Word for word, copy each record that comes after this.

[Opening SUPPLIED RECORDS section]

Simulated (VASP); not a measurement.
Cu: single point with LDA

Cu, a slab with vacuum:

[Closing SUPPLIED RECORDS section]

→ ANSWER SPACE:
Simulated (VASP); not a measurement.
Cu: single point with LDA

Cu, a slab with vacuum:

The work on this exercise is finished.